Restate word for word the lines of the entries below, starting with the line that holds "## (1) Starting point" and ending with the line that holds "The cell holds", and no others.

### Dataset excerpts ###

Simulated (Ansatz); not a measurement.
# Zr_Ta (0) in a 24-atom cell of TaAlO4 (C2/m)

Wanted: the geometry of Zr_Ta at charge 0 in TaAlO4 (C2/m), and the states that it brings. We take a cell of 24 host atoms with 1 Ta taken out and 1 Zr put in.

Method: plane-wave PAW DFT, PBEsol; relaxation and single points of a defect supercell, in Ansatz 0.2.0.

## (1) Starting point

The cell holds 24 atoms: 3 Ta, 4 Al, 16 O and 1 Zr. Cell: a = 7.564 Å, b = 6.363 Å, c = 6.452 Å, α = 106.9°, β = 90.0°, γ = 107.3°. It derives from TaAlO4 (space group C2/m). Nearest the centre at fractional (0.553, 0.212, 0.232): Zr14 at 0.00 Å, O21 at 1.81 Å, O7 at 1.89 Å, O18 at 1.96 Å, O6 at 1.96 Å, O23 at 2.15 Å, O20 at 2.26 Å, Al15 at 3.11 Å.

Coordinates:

###

_Answer box_
## (1) Starting point

The cell holds 24 atoms: 3 Ta, 4 Al, 16 O and 1 Zr. Cell: a = 7.564 Å, b = 6.363 Å, c = 6.452 Å, α = 106.9°, β = 90.0°, γ = 107.3°. It derives from TaAlO4 (space group C2/m). Nearest the centre at fractional (0.553, 0.212, 0.232): Zr14 at 0.00 Å, O21 at 1.81 Å, O7 at 1.89 Å, O18 at 1.96 Å, O6 at 1.96 Å, O23 at 2.15 Å, O20 at 2.26 Å, Al15 at 3.11 Å.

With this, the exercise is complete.